_Activity_
Copy out the records again. Change nothing.

*** Opening Provided records ***

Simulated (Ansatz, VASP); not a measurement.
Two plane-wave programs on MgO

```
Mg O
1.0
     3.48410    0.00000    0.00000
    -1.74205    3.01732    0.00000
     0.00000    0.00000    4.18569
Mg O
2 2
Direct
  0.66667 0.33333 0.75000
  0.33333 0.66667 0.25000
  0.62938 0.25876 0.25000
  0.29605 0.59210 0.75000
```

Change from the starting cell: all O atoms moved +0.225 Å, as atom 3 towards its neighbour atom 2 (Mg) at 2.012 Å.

*** Closing Provided records ***

_Expected answer_
Simulated (Ansatz, VASP); not a measurement.
Two plane-wave programs on MgO

```
Mg O
1.0
     3.48410    0.00000    0.00000
    -1.74205    3.01732    0.00000
     0.00000    0.00000    4.18569
Mg O
2 2
Direct
  0.66667 0.33333 0.75000
  0.33333 0.66667 0.25000
  0.62938 0.25876 0.25000
  0.29605 0.59210 0.75000
```

Change from the starting cell: all O atoms moved +0.225 Å, as atom 3 towards its neighbour atom 2 (Mg) at 2.012 Å.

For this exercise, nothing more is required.